- **Work order**
Write out exactly the lines from the first line of the records below through the line that contains "the smearing closes.", and stop there.

(Beginning of Source data)

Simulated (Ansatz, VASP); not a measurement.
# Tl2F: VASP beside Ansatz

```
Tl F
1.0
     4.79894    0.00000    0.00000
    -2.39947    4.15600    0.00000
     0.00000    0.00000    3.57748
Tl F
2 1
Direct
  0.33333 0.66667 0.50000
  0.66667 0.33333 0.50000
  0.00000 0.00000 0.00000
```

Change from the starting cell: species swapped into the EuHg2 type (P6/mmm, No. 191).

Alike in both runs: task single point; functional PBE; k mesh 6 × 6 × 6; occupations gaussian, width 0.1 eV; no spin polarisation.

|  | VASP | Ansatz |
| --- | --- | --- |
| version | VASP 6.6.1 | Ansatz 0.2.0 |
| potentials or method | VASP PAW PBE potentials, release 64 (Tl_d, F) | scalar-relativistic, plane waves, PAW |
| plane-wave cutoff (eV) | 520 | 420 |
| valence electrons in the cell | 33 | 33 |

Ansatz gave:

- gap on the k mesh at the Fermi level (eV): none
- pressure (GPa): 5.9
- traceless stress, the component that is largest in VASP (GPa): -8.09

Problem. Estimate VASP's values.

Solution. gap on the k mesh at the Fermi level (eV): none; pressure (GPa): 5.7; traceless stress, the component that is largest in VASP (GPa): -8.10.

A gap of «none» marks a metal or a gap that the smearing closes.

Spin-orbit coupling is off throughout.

(End of Source data)

- **Exercise result**
Simulated (Ansatz, VASP); not a measurement.
# Tl2F: VASP beside Ansatz

```
Tl F
1.0
     4.79894    0.00000    0.00000
    -2.39947    4.15600    0.00000
     0.00000    0.00000    3.57748
Tl F
2 1
Direct
  0.33333 0.66667 0.50000
  0.66667 0.33333 0.50000
  0.00000 0.00000 0.00000
```

Change from the starting cell: species swapped into the EuHg2 type (P6/mmm, No. 191).

Alike in both runs: task single point; functional PBE; k mesh 6 × 6 × 6; occupations gaussian, width 0.1 eV; no spin polarisation.

|  | VASP | Ansatz |
| --- | --- | --- |
| version | VASP 6.6.1 | Ansatz 0.2.0 |
| potentials or method | VASP PAW PBE potentials, release 64 (Tl_d, F) | scalar-relativistic, plane waves, PAW |
| plane-wave cutoff (eV) | 520 | 420 |
| valence electrons in the cell | 33 | 33 |

Ansatz gave:

- gap on the k mesh at the Fermi level (eV): none
- pressure (GPa): 5.9
- traceless stress, the component that is largest in VASP (GPa): -8.09

Problem. Estimate VASP's values.

Solution. gap on the k mesh at the Fermi level (eV): none; pressure (GPa): 5.7; traceless stress, the component that is largest in VASP (GPa): -8.10.

A gap of «none» marks a metal or a gap that the smearing closes.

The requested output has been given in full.